● Study material
● ● ● ● ● ● ●
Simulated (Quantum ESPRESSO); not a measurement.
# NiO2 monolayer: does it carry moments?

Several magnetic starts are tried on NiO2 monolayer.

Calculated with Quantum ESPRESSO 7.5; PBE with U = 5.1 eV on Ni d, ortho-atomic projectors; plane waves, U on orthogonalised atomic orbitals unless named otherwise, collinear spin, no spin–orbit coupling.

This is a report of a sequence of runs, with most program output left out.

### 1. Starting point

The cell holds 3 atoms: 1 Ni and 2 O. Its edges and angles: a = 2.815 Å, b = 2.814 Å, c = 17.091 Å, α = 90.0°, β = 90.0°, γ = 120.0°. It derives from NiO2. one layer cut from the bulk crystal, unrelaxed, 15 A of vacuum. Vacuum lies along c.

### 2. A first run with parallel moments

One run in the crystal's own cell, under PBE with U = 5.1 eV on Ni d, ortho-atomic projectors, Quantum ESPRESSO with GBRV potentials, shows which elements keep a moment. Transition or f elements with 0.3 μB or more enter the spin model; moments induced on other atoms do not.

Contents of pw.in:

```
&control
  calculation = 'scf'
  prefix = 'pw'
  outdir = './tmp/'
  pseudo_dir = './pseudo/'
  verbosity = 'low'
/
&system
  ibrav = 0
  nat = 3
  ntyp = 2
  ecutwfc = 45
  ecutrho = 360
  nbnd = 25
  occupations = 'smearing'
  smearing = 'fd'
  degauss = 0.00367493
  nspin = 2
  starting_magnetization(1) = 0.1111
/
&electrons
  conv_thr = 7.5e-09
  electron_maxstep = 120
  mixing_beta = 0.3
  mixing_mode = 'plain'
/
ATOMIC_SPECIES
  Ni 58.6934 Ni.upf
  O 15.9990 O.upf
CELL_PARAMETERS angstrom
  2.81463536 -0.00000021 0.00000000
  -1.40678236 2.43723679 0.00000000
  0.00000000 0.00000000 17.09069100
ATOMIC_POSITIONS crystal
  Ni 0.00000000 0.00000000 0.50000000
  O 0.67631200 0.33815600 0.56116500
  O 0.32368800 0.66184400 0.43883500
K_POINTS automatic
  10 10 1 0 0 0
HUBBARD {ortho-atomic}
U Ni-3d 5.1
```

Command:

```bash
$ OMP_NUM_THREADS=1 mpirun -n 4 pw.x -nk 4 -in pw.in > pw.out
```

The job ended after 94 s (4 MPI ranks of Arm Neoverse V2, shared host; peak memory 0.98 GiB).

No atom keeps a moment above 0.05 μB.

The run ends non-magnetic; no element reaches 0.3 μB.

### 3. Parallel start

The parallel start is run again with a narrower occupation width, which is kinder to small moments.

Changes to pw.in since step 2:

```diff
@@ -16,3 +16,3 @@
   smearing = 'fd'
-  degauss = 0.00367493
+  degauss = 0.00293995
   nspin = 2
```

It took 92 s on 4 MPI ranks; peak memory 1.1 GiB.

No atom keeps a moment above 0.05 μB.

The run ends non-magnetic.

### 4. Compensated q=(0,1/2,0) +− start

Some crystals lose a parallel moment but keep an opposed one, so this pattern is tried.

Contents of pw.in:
● ● ● ● ● ● ●

● Brief
Using only the entries above, output the line with "The job ended", the line with "### 3. Parallel start", and all lines between them, exactly as they stand.

● Written solution
The job ended after 94 s (4 MPI ranks of Arm Neoverse V2, shared host; peak memory 0.98 GiB).

No atom keeps a moment above 0.05 μB.

The run ends non-magnetic; no element reaches 0.3 μB.

### 3. Parallel start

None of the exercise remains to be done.